_Dataset extract_
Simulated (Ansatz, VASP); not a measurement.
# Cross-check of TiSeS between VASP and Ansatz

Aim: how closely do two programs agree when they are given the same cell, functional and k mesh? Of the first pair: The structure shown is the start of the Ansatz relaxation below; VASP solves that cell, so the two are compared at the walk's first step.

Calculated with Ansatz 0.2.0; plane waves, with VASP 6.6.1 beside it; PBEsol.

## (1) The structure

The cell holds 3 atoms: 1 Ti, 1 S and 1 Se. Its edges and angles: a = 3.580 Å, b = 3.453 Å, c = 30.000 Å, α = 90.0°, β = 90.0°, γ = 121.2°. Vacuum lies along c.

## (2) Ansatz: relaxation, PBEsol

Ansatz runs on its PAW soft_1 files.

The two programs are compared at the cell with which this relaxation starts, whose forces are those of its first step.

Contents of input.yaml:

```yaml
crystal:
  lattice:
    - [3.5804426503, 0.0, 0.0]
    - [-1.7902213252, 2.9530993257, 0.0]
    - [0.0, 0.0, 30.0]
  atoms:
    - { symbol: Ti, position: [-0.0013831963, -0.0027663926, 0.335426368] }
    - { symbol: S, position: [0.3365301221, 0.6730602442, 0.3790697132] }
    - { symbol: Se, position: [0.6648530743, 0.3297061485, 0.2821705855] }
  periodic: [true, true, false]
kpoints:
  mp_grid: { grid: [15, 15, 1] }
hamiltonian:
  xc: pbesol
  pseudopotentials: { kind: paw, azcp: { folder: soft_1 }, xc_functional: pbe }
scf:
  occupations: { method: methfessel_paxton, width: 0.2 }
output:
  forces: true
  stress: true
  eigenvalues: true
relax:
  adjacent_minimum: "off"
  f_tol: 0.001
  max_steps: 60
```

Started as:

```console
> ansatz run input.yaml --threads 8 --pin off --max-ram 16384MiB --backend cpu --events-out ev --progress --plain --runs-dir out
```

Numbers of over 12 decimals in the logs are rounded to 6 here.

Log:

_Assignment_
Set the entries down again exactly, beginning with their first line and ending with the line that contains "## (2) Ansatz: relaxation, PBEsol"; omit all other lines.

_Response box_
Simulated (Ansatz, VASP); not a measurement.
# Cross-check of TiSeS between VASP and Ansatz

Aim: how closely do two programs agree when they are given the same cell, functional and k mesh? Of the first pair: The structure shown is the start of the Ansatz relaxation below; VASP solves that cell, so the two are compared at the walk's first step.

Calculated with Ansatz 0.2.0; plane waves, with VASP 6.6.1 beside it; PBEsol.

## (1) The structure

The cell holds 3 atoms: 1 Ti, 1 S and 1 Se. Its edges and angles: a = 3.580 Å, b = 3.453 Å, c = 30.000 Å, α = 90.0°, β = 90.0°, γ = 121.2°. Vacuum lies along c.

## (2) Ansatz: relaxation, PBEsol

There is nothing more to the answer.